Action item: Make a word-for-word copy of the entries below from their first line through the line with "# Au3Lu, PBE: a", and add nothing.

Data excerpts:
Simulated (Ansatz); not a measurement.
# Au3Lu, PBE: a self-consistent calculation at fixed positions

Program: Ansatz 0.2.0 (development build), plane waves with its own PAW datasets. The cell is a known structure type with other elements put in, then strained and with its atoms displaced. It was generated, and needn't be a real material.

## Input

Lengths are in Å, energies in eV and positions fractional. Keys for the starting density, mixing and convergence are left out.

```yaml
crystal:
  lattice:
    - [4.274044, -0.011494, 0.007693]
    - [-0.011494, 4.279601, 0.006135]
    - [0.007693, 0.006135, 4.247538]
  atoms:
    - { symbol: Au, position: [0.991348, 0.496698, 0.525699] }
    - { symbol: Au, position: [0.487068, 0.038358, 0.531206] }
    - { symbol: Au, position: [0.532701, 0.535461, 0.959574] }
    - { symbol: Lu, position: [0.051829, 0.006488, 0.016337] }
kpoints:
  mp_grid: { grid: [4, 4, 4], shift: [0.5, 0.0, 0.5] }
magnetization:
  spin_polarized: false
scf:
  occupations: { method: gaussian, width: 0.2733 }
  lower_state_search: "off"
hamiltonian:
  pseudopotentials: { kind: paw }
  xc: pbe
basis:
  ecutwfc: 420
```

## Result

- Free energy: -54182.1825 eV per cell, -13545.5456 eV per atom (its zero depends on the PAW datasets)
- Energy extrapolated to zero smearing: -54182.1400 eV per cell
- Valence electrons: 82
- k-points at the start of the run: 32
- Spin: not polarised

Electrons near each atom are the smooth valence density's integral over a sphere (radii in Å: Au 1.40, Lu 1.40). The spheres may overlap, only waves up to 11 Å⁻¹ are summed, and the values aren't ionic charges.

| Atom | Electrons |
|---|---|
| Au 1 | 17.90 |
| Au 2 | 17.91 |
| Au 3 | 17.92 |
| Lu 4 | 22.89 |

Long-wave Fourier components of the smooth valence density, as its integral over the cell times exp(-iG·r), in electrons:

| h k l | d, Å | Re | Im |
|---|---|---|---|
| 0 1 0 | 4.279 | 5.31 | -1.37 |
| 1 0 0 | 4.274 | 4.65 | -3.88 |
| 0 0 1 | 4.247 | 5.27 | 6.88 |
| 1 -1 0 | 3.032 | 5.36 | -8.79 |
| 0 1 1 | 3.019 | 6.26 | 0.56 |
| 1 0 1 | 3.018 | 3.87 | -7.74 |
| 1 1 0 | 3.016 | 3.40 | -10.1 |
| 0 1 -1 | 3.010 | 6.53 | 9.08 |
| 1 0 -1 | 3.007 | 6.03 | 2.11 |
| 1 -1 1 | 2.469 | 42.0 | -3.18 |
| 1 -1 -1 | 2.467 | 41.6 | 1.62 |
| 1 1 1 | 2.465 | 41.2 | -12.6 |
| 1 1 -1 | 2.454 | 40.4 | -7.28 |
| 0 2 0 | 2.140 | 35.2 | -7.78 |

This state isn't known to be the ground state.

Task response:
Simulated (Ansatz); not a measurement.
# Au3Lu, PBE: a self-consistent calculation at fixed positions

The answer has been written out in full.